== Data shown

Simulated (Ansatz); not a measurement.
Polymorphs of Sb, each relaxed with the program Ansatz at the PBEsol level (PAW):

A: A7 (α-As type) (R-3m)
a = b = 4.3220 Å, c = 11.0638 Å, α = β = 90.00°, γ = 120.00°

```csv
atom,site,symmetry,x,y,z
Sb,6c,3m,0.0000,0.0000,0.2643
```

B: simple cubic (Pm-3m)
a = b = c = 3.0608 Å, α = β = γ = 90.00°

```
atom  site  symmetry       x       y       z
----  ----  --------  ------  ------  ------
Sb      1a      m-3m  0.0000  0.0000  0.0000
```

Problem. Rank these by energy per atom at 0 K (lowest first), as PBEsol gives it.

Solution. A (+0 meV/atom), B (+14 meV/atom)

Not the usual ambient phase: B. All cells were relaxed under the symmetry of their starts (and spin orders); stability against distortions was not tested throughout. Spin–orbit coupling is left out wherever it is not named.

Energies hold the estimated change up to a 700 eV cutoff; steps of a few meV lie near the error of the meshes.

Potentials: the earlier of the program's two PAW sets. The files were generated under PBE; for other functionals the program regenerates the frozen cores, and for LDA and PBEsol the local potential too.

====

*Work order*: Each entry should be duplicated exactly as it was given.

*Response area*:
Simulated (Ansatz); not a measurement.
Polymorphs of Sb, each relaxed with the program Ansatz at the PBEsol level (PAW):

A: A7 (α-As type) (R-3m)
a = b = 4.3220 Å, c = 11.0638 Å, α = β = 90.00°, γ = 120.00°

```csv
atom,site,symmetry,x,y,z
Sb,6c,3m,0.0000,0.0000,0.2643
```

B: simple cubic (Pm-3m)
a = b = c = 3.0608 Å, α = β = γ = 90.00°

```
atom  site  symmetry       x       y       z
----  ----  --------  ------  ------  ------
Sb      1a      m-3m  0.0000  0.0000  0.0000
```

Problem. Rank these by energy per atom at 0 K (lowest first), as PBEsol gives it.

Solution. A (+0 meV/atom), B (+14 meV/atom)

Not the usual ambient phase: B. All cells were relaxed under the symmetry of their starts (and spin orders); stability against distortions was not tested throughout. Spin–orbit coupling is left out wherever it is not named.

Energies hold the estimated change up to a 700 eV cutoff; steps of a few meV lie near the error of the meshes.

Potentials: the earlier of the program's two PAW sets. The files were generated under PBE; for other functionals the program regenerates the frozen cores, and for LDA and PBEsol the local potential too.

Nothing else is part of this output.